SUPPLIED MATERIAL:
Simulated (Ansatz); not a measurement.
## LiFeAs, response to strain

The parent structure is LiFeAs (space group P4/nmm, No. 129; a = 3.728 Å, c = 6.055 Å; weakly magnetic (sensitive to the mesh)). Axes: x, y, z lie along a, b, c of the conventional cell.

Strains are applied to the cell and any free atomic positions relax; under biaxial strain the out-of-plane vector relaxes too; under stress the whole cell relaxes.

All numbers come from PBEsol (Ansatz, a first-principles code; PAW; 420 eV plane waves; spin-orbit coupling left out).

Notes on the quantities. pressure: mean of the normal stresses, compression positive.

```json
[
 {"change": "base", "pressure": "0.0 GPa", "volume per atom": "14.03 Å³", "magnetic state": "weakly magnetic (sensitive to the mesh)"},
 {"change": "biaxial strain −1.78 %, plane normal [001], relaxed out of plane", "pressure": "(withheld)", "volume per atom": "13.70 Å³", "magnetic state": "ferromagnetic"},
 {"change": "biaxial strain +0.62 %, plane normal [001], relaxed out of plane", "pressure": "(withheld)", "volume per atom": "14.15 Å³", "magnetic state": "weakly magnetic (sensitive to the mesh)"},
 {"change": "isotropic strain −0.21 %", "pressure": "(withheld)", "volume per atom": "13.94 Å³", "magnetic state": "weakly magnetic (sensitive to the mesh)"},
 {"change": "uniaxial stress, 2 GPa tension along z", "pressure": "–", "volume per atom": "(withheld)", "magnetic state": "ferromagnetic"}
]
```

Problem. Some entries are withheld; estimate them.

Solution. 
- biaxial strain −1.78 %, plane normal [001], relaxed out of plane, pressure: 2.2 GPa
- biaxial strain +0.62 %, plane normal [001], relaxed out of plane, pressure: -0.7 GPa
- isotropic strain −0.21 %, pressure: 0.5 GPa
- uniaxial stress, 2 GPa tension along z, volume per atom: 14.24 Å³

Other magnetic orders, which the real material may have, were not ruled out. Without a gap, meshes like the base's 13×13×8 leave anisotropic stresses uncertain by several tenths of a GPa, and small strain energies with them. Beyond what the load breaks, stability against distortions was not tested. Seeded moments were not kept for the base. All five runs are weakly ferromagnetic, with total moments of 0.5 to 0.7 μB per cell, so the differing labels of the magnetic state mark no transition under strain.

WORK REQUEST:
Within the material above, transcribe exactly the lines that run from the line holding "The parent structure" through the line holding "- uniaxial stress, 2".

TASK OUTPUT:
The parent structure is LiFeAs (space group P4/nmm, No. 129; a = 3.728 Å, c = 6.055 Å; weakly magnetic (sensitive to the mesh)). Axes: x, y, z lie along a, b, c of the conventional cell.

Strains are applied to the cell and any free atomic positions relax; under biaxial strain the out-of-plane vector relaxes too; under stress the whole cell relaxes.

All numbers come from PBEsol (Ansatz, a first-principles code; PAW; 420 eV plane waves; spin-orbit coupling left out).

Notes on the quantities. pressure: mean of the normal stresses, compression positive.

```json
[
 {"change": "base", "pressure": "0.0 GPa", "volume per atom": "14.03 Å³", "magnetic state": "weakly magnetic (sensitive to the mesh)"},
 {"change": "biaxial strain −1.78 %, plane normal [001], relaxed out of plane", "pressure": "(withheld)", "volume per atom": "13.70 Å³", "magnetic state": "ferromagnetic"},
 {"change": "biaxial strain +0.62 %, plane normal [001], relaxed out of plane", "pressure": "(withheld)", "volume per atom": "14.15 Å³", "magnetic state": "weakly magnetic (sensitive to the mesh)"},
 {"change": "isotropic strain −0.21 %", "pressure": "(withheld)", "volume per atom": "13.94 Å³", "magnetic state": "weakly magnetic (sensitive to the mesh)"},
 {"change": "uniaxial stress, 2 GPa tension along z", "pressure": "–", "volume per atom": "(withheld)", "magnetic state": "ferromagnetic"}
]
```

Problem. Some entries are withheld; estimate them.

Solution. 
- biaxial strain −1.78 %, plane normal [001], relaxed out of plane, pressure: 2.2 GPa
- biaxial strain +0.62 %, plane normal [001], relaxed out of plane, pressure: -0.7 GPa
- isotropic strain −0.21 %, pressure: 0.5 GPa
- uniaxial stress, 2 GPa tension along z, volume per atom: 14.24 Å³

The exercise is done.